Your answer must be the lines of the entries below, exactly as written, from the first line through the line containing "### Do the functionals agree on the effect?".

Content starts

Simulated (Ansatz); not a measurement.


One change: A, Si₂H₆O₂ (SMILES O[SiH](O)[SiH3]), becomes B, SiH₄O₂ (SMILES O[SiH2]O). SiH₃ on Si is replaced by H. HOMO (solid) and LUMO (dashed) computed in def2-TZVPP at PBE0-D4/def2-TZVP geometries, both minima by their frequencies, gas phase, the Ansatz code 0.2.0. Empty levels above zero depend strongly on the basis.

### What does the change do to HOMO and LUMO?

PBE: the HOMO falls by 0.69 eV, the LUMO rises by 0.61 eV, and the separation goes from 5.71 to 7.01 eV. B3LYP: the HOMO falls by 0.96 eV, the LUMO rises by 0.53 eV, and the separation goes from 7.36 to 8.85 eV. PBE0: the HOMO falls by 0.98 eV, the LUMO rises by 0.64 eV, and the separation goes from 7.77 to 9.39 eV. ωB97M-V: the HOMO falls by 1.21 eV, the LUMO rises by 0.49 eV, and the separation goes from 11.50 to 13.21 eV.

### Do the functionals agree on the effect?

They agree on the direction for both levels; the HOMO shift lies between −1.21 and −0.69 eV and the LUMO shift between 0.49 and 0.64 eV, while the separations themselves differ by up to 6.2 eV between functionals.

Content ends

Task response |
Simulated (Ansatz); not a measurement.


One change: A, Si₂H₆O₂ (SMILES O[SiH](O)[SiH3]), becomes B, SiH₄O₂ (SMILES O[SiH2]O). SiH₃ on Si is replaced by H. HOMO (solid) and LUMO (dashed) computed in def2-TZVPP at PBE0-D4/def2-TZVP geometries, both minima by their frequencies, gas phase, the Ansatz code 0.2.0. Empty levels above zero depend strongly on the basis.

### What does the change do to HOMO and LUMO?

PBE: the HOMO falls by 0.69 eV, the LUMO rises by 0.61 eV, and the separation goes from 5.71 to 7.01 eV. B3LYP: the HOMO falls by 0.96 eV, the LUMO rises by 0.53 eV, and the separation goes from 7.36 to 8.85 eV. PBE0: the HOMO falls by 0.98 eV, the LUMO rises by 0.64 eV, and the separation goes from 7.77 to 9.39 eV. ωB97M-V: the HOMO falls by 1.21 eV, the LUMO rises by 0.49 eV, and the separation goes from 11.50 to 13.21 eV.

### Do the functionals agree on the effect?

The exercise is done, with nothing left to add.